Brief: A line below contains "Notes on the", and a later one contains "eV/atom | 2.696 Å |". Repeat both, with every line between them, exactly.

(Data excerpts Opens)
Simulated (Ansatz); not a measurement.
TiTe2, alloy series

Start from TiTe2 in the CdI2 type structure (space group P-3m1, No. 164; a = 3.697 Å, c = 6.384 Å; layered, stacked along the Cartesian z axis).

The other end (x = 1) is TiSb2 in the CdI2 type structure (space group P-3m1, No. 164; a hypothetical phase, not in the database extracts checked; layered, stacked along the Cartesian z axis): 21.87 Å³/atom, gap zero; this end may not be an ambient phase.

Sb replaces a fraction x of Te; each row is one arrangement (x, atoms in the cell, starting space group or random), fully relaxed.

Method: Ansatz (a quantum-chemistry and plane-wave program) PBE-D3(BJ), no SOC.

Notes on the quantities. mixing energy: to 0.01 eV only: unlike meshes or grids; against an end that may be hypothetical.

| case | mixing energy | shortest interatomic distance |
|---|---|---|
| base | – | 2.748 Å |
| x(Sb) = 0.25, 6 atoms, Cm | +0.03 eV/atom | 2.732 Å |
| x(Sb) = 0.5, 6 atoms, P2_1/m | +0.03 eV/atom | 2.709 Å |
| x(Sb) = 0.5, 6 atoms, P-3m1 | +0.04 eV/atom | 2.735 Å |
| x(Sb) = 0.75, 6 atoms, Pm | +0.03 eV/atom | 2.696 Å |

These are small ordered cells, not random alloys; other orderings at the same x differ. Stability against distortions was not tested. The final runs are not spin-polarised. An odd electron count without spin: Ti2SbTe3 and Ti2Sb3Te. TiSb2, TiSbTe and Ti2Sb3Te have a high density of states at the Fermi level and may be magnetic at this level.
(Data excerpts Closes)

Problem solution:
Notes on the quantities. mixing energy: to 0.01 eV only: unlike meshes or grids; against an end that may be hypothetical.

| case | mixing energy | shortest interatomic distance |
|---|---|---|
| base | – | 2.748 Å |
| x(Sb) = 0.25, 6 atoms, Cm | +0.03 eV/atom | 2.732 Å |
| x(Sb) = 0.5, 6 atoms, P2_1/m | +0.03 eV/atom | 2.709 Å |
| x(Sb) = 0.5, 6 atoms, P-3m1 | +0.04 eV/atom | 2.735 Å |
| x(Sb) = 0.75, 6 atoms, Pm | +0.03 eV/atom | 2.696 Å |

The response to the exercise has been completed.